### Provided records
┌──
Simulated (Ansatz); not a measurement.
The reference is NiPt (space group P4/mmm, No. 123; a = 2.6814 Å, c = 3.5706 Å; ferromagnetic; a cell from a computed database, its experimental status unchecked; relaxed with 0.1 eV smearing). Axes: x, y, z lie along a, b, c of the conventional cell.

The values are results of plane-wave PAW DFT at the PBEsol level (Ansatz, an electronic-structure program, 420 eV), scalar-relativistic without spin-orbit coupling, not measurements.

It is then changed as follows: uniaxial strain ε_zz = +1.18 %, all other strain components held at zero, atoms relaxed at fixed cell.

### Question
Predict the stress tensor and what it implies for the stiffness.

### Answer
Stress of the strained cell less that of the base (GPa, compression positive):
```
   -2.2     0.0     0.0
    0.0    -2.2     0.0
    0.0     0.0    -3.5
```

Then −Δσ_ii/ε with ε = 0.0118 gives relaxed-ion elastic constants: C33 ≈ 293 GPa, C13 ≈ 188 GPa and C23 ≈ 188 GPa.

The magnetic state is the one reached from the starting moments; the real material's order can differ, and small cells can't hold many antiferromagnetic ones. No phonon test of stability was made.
└──

### Work request
Take the first line of the material above as the start and the line that contains "The values are" as the end. Output only that span, every line exactly as it stands.

### Task answer
Simulated (Ansatz); not a measurement.
The reference is NiPt (space group P4/mmm, No. 123; a = 2.6814 Å, c = 3.5706 Å; ferromagnetic; a cell from a computed database, its experimental status unchecked; relaxed with 0.1 eV smearing). Axes: x, y, z lie along a, b, c of the conventional cell.

The values are results of plane-wave PAW DFT at the PBEsol level (Ansatz, an electronic-structure program, 420 eV), scalar-relativistic without spin-orbit coupling, not measurements.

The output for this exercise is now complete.